- Action item
Go through the entries below from the first line and output each one exactly, up to and including the line with "# SrH2I2, a".

- Records provided
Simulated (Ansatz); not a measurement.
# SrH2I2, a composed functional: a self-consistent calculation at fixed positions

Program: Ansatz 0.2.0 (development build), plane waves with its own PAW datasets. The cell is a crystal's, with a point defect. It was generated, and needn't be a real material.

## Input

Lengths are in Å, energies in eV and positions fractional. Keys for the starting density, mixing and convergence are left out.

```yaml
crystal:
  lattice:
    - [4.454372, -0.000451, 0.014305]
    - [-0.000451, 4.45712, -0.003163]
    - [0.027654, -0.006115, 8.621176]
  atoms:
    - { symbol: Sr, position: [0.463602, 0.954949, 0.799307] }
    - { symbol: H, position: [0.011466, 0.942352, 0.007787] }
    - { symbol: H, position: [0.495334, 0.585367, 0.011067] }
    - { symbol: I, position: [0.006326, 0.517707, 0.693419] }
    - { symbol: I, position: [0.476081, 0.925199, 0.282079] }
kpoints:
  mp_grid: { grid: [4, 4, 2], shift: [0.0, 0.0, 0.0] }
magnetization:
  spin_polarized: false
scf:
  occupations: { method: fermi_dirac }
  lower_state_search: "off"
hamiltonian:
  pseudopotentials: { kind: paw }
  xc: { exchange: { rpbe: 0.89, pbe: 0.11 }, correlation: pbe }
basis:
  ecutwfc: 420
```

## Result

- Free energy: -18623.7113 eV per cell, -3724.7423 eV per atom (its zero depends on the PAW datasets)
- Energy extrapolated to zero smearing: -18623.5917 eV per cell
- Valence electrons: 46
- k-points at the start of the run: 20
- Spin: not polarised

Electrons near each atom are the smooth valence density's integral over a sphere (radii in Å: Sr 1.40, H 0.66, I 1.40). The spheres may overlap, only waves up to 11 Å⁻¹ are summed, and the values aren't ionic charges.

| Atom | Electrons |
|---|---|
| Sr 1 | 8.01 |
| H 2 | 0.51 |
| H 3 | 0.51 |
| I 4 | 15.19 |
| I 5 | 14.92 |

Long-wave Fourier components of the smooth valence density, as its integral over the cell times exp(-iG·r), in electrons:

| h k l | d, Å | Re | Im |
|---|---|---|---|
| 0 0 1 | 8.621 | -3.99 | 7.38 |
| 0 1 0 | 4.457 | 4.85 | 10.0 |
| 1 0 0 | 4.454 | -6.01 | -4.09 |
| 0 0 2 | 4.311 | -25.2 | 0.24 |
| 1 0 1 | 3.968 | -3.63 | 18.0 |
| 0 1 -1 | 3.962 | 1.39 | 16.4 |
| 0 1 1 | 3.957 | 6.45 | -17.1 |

- Worked solution
Simulated (Ansatz); not a measurement.
# SrH2I2, a composed functional: a self-consistent calculation at fixed positions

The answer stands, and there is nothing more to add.